_ _ _
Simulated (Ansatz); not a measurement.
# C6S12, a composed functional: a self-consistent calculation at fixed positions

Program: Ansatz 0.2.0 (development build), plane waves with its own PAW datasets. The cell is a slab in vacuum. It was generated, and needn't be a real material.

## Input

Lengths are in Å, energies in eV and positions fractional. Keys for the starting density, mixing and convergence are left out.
_ _ _

EXERCISE
Retype the records above exactly as they appear.

PROBLEM SOLUTION
Simulated (Ansatz); not a measurement.
# C6S12, a composed functional: a self-consistent calculation at fixed positions

Program: Ansatz 0.2.0 (development build), plane waves with its own PAW datasets. The cell is a slab in vacuum. It was generated, and needn't be a real material.

## Input

Lengths are in Å, energies in eV and positions fractional. Keys for the starting density, mixing and convergence are left out.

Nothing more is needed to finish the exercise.